* ASSIGNMENT:
Without changing anything, copy out each entry.

----- DATA SHOWN

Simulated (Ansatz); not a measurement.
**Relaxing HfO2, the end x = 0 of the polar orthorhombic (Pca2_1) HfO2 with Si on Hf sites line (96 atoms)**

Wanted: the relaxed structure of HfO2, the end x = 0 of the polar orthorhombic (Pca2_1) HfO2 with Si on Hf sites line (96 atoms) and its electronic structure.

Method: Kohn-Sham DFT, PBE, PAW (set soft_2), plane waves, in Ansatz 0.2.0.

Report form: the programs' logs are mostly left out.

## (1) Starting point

----------

* EXERCISE ANSWER:
Simulated (Ansatz); not a measurement.
**Relaxing HfO2, the end x = 0 of the polar orthorhombic (Pca2_1) HfO2 with Si on Hf sites line (96 atoms)**

Wanted: the relaxed structure of HfO2, the end x = 0 of the polar orthorhombic (Pca2_1) HfO2 with Si on Hf sites line (96 atoms) and its electronic structure.

Method: Kohn-Sham DFT, PBE, PAW (set soft_2), plane waves, in Ansatz 0.2.0.

Report form: the programs' logs are mostly left out.

## (1) Starting point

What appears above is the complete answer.